## Source data
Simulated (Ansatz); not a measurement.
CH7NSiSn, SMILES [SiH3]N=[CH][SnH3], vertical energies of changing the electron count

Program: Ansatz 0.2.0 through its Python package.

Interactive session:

## Brief
Starting at the first line of the material above, reproduce each line exactly up to and including the line with "Program: Ansatz 0.2.0".

## Your response
Simulated (Ansatz); not a measurement.
CH7NSiSn, SMILES [SiH3]N=[CH][SnH3], vertical energies of changing the electron count

Program: Ansatz 0.2.0 through its Python package.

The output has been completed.